Quote the records below word for word, please, from the very first line through the one that contains "The start of", and nothing beyond it.

[Start of section]

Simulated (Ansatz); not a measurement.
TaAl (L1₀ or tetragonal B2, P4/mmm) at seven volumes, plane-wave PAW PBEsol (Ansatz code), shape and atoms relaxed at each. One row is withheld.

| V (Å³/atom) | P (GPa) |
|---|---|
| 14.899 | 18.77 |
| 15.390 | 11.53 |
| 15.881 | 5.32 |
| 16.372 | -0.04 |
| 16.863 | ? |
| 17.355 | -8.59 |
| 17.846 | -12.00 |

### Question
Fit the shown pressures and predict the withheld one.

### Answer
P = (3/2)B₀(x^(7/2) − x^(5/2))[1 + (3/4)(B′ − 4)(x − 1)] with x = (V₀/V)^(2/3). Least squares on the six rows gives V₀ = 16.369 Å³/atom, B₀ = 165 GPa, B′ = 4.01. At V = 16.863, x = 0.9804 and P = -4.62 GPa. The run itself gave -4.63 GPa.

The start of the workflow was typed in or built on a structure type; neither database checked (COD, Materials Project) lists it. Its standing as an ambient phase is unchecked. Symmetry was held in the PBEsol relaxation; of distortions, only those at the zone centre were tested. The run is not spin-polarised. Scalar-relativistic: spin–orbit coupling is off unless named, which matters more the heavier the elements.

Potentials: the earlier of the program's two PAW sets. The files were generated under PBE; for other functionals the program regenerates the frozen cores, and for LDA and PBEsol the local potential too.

[End of section]

▶ EXERCISE RESPONSE:
Simulated (Ansatz); not a measurement.
TaAl (L1₀ or tetragonal B2, P4/mmm) at seven volumes, plane-wave PAW PBEsol (Ansatz code), shape and atoms relaxed at each. One row is withheld.

| V (Å³/atom) | P (GPa) |
|---|---|
| 14.899 | 18.77 |
| 15.390 | 11.53 |
| 15.881 | 5.32 |
| 16.372 | -0.04 |
| 16.863 | ? |
| 17.355 | -8.59 |
| 17.846 | -12.00 |

### Question
Fit the shown pressures and predict the withheld one.

### Answer
P = (3/2)B₀(x^(7/2) − x^(5/2))[1 + (3/4)(B′ − 4)(x − 1)] with x = (V₀/V)^(2/3). Least squares on the six rows gives V₀ = 16.369 Å³/atom, B₀ = 165 GPa, B′ = 4.01. At V = 16.863, x = 0.9804 and P = -4.62 GPa. The run itself gave -4.63 GPa.

The start of the workflow was typed in or built on a structure type; neither database checked (COD, Materials Project) lists it. Its standing as an ambient phase is unchecked. Symmetry was held in the PBEsol relaxation; of distortions, only those at the zone centre were tested. The run is not spin-polarised. Scalar-relativistic: spin–orbit coupling is off unless named, which matters more the heavier the elements.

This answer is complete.